DATA FOR REVIEW section start

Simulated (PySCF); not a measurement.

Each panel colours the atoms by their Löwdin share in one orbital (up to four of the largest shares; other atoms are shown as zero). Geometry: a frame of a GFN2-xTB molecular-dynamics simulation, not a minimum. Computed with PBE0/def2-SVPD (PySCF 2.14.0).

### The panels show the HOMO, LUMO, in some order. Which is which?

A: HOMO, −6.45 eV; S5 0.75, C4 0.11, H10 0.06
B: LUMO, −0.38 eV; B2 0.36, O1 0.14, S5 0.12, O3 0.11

DATA FOR REVIEW section end

ACTIVITY => In the entries above, find the line holding "### The panels" and the line holding "A: HOMO, −6.45 eV; S5 0.75, C4 0.11, H10 0.06", then retype exactly those two lines and every line between them, and nothing else.

RESPONSE =>
### The panels show the HOMO, LUMO, in some order. Which is which?

A: HOMO, −6.45 eV; S5 0.75, C4 0.11, H10 0.06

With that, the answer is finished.